▶ [Work order]
Transcribe the records below exactly, from their first line through the line containing "Question: Order them". Omit every line after it.

▶ [Supplied records]
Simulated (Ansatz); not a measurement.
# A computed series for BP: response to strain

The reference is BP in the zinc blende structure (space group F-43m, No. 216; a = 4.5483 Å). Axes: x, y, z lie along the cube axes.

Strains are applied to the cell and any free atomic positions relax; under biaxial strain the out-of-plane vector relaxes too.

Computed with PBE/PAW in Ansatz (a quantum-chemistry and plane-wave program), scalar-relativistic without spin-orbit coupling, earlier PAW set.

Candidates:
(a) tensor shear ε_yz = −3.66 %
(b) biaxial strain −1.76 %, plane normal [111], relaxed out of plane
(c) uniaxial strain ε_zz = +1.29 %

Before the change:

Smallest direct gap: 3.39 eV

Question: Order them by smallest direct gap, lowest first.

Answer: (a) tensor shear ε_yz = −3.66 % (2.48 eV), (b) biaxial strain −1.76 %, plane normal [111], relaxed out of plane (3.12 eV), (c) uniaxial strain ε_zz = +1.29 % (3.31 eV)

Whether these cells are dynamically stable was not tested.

▶ [Exercise result]
Simulated (Ansatz); not a measurement.
# A computed series for BP: response to strain

The reference is BP in the zinc blende structure (space group F-43m, No. 216; a = 4.5483 Å). Axes: x, y, z lie along the cube axes.

Strains are applied to the cell and any free atomic positions relax; under biaxial strain the out-of-plane vector relaxes too.

Computed with PBE/PAW in Ansatz (a quantum-chemistry and plane-wave program), scalar-relativistic without spin-orbit coupling, earlier PAW set.

Candidates:
(a) tensor shear ε_yz = −3.66 %
(b) biaxial strain −1.76 %, plane normal [111], relaxed out of plane
(c) uniaxial strain ε_zz = +1.29 %

Before the change:

Smallest direct gap: 3.39 eV

Question: Order them by smallest direct gap, lowest first.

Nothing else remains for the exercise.